- [Assigned task] Set down the full data below exactly as given, please.

-- Opening Marker --
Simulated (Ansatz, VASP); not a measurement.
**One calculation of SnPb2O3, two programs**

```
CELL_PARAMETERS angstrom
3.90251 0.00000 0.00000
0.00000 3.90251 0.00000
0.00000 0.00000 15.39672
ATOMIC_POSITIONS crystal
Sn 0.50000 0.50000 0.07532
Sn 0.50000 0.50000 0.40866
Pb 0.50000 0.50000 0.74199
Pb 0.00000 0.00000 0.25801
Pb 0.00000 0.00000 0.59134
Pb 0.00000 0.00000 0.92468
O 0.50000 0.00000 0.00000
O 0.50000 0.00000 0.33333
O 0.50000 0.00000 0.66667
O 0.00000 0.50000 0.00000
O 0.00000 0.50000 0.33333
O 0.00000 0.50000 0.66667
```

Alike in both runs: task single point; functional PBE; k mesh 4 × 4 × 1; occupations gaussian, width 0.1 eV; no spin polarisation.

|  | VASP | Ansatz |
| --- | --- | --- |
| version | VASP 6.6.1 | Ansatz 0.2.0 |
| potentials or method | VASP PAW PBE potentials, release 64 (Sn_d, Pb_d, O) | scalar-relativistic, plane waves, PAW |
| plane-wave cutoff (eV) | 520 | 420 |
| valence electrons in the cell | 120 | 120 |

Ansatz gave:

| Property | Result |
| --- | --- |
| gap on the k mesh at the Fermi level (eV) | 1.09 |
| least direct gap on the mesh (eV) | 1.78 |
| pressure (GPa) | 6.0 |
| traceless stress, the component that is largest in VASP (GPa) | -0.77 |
-- Closing Marker --

- [Exercise solution]
Simulated (Ansatz, VASP); not a measurement.
**One calculation of SnPb2O3, two programs**

```
CELL_PARAMETERS angstrom
3.90251 0.00000 0.00000
0.00000 3.90251 0.00000
0.00000 0.00000 15.39672
ATOMIC_POSITIONS crystal
Sn 0.50000 0.50000 0.07532
Sn 0.50000 0.50000 0.40866
Pb 0.50000 0.50000 0.74199
Pb 0.00000 0.00000 0.25801
Pb 0.00000 0.00000 0.59134
Pb 0.00000 0.00000 0.92468
O 0.50000 0.00000 0.00000
O 0.50000 0.00000 0.33333
O 0.50000 0.00000 0.66667
O 0.00000 0.50000 0.00000
O 0.00000 0.50000 0.33333
O 0.00000 0.50000 0.66667
```

Alike in both runs: task single point; functional PBE; k mesh 4 × 4 × 1; occupations gaussian, width 0.1 eV; no spin polarisation.

|  | VASP | Ansatz |
| --- | --- | --- |
| version | VASP 6.6.1 | Ansatz 0.2.0 |
| potentials or method | VASP PAW PBE potentials, release 64 (Sn_d, Pb_d, O) | scalar-relativistic, plane waves, PAW |
| plane-wave cutoff (eV) | 520 | 420 |
| valence electrons in the cell | 120 | 120 |

Ansatz gave:

| Property | Result |
| --- | --- |
| gap on the k mesh at the Fermi level (eV) | 1.09 |
| least direct gap on the mesh (eV) | 1.78 |
| pressure (GPa) | 6.0 |
| traceless stress, the component that is largest in VASP (GPa) | -0.77 |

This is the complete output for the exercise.